__Dataset extract__
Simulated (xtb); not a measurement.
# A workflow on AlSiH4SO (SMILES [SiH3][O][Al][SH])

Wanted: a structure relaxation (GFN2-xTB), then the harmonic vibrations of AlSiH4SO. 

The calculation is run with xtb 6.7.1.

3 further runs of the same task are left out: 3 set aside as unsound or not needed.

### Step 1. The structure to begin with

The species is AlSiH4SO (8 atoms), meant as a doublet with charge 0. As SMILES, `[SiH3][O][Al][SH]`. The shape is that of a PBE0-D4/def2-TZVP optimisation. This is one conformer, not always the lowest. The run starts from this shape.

__Work item__
Output the data above in full and exactly.

__Your solution__
Simulated (xtb); not a measurement.
# A workflow on AlSiH4SO (SMILES [SiH3][O][Al][SH])

Wanted: a structure relaxation (GFN2-xTB), then the harmonic vibrations of AlSiH4SO. 

The calculation is run with xtb 6.7.1.

3 further runs of the same task are left out: 3 set aside as unsound or not needed.

### Step 1. The structure to begin with

The species is AlSiH4SO (8 atoms), meant as a doublet with charge 0. As SMILES, `[SiH3][O][Al][SH]`. The shape is that of a PBE0-D4/def2-TZVP optimisation. This is one conformer, not always the lowest. The run starts from this shape.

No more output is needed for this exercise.